A verbatim transcription of every record below is required.

Entries provided Block Start

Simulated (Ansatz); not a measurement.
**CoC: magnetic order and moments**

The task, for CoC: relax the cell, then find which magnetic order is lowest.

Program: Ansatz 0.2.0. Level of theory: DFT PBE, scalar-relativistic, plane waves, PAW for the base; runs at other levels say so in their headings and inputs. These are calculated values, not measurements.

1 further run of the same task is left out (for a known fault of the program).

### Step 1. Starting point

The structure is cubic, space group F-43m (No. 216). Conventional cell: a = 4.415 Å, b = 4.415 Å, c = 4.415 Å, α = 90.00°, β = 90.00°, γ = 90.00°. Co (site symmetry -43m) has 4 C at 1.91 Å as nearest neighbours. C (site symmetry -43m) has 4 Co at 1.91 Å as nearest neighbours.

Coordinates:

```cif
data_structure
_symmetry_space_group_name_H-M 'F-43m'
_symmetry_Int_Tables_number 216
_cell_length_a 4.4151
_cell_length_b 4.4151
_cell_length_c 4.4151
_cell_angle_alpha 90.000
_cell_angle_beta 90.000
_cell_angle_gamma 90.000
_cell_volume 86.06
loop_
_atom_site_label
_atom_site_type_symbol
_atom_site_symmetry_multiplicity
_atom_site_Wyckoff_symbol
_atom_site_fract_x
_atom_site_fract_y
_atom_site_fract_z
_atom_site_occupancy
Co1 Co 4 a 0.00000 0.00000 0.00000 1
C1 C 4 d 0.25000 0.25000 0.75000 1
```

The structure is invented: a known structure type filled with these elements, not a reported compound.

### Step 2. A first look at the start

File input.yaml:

Entries provided Block End

Problem solution:
Simulated (Ansatz); not a measurement.
**CoC: magnetic order and moments**

The task, for CoC: relax the cell, then find which magnetic order is lowest.

Program: Ansatz 0.2.0. Level of theory: DFT PBE, scalar-relativistic, plane waves, PAW for the base; runs at other levels say so in their headings and inputs. These are calculated values, not measurements.

1 further run of the same task is left out (for a known fault of the program).

### Step 1. Starting point

The structure is cubic, space group F-43m (No. 216). Conventional cell: a = 4.415 Å, b = 4.415 Å, c = 4.415 Å, α = 90.00°, β = 90.00°, γ = 90.00°. Co (site symmetry -43m) has 4 C at 1.91 Å as nearest neighbours. C (site symmetry -43m) has 4 Co at 1.91 Å as nearest neighbours.

Coordinates:

```cif
data_structure
_symmetry_space_group_name_H-M 'F-43m'
_symmetry_Int_Tables_number 216
_cell_length_a 4.4151
_cell_length_b 4.4151
_cell_length_c 4.4151
_cell_angle_alpha 90.000
_cell_angle_beta 90.000
_cell_angle_gamma 90.000
_cell_volume 86.06
loop_
_atom_site_label
_atom_site_type_symbol
_atom_site_symmetry_multiplicity
_atom_site_Wyckoff_symbol
_atom_site_fract_x
_atom_site_fract_y
_atom_site_fract_z
_atom_site_occupancy
Co1 Co 4 a 0.00000 0.00000 0.00000 1
C1 C 4 d 0.25000 0.25000 0.75000 1
```

The structure is invented: a known structure type filled with these elements, not a reported compound.

### Step 2. A first look at the start

File input.yaml:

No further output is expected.